Segment Start: Dataset

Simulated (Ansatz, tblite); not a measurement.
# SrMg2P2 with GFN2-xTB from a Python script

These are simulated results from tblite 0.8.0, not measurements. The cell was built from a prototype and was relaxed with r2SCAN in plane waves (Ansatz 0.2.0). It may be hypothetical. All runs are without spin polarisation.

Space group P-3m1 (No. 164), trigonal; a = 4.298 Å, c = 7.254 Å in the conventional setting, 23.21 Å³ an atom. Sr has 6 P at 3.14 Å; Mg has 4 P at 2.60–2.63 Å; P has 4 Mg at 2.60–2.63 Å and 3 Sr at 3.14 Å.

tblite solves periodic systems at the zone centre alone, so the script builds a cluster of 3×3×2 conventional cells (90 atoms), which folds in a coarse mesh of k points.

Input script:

Segment End: Dataset

Work order: Write out a verbatim copy of the data, beginning with its first line and ending with the line that contains "These are simulated".

Reply:
Simulated (Ansatz, tblite); not a measurement.
# SrMg2P2 with GFN2-xTB from a Python script

These are simulated results from tblite 0.8.0, not measurements. The cell was built from a prototype and was relaxed with r2SCAN in plane waves (Ansatz 0.2.0). It may be hypothetical. All runs are without spin polarisation.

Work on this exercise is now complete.